> Dataset records
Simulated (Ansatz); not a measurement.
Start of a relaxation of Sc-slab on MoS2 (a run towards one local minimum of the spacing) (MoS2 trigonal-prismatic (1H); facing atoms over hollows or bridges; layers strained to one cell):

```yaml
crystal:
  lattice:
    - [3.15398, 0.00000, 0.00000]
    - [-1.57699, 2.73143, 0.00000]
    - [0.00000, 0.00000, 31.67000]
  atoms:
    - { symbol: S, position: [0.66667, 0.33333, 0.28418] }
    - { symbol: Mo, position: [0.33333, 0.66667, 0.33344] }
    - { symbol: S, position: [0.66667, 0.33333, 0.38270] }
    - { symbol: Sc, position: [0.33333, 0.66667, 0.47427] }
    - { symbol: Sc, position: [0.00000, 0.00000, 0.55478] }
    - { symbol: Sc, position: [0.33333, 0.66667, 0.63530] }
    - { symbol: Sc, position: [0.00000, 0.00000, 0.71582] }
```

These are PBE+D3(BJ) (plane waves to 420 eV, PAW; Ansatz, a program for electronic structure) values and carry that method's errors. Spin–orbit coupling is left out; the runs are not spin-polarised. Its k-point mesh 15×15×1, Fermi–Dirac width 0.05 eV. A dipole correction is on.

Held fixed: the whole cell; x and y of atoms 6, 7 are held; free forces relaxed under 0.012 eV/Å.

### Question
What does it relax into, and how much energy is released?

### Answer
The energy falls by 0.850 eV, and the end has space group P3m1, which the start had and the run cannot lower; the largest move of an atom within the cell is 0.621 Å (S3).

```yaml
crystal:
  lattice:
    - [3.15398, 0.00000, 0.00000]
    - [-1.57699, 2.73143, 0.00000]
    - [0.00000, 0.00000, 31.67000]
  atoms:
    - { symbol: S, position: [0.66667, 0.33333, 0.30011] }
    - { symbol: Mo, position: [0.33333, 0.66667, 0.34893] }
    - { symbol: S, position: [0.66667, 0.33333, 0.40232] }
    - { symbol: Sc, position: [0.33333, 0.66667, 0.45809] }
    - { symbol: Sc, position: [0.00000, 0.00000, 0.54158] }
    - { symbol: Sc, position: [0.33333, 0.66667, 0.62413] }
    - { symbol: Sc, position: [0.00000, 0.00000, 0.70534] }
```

> Assignment
In the listing above, find the line with "### Question" and the line with "The energy falls", then reproduce both and every line between them exactly.

> Exercise result
### Question
What does it relax into, and how much energy is released?

### Answer
The energy falls by 0.850 eV, and the end has space group P3m1, which the start had and the run cannot lower; the largest move of an atom within the cell is 0.621 Å (S3).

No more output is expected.